□ □ □

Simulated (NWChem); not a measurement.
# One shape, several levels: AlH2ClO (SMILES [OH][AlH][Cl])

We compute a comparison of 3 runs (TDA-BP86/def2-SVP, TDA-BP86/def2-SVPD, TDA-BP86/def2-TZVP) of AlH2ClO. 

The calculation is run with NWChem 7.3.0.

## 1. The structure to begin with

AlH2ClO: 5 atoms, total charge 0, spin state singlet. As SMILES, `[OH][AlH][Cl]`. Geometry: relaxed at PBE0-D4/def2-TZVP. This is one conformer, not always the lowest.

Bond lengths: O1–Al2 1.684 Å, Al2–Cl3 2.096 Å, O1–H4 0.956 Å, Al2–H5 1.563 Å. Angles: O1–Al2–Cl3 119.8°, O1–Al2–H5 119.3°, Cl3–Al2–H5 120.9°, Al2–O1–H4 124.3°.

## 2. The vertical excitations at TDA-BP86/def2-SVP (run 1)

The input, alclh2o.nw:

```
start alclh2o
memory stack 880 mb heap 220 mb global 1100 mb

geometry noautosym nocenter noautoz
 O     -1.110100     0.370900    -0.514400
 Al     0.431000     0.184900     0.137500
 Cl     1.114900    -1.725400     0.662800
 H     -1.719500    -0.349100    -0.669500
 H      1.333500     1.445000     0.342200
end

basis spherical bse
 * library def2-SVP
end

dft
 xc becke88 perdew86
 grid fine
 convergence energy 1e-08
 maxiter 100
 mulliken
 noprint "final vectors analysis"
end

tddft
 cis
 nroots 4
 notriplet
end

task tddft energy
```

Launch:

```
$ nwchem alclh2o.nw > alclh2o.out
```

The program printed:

□ □ □

### BRIEF
Transcribe only the lines from the beginning of the entries to the line with "## 1. The structure to begin with", inclusive, exactly as written.

### EXERCISE RESULT
Simulated (NWChem); not a measurement.
# One shape, several levels: AlH2ClO (SMILES [OH][AlH][Cl])

We compute a comparison of 3 runs (TDA-BP86/def2-SVP, TDA-BP86/def2-SVPD, TDA-BP86/def2-TZVP) of AlH2ClO. 

The calculation is run with NWChem 7.3.0.

## 1. The structure to begin with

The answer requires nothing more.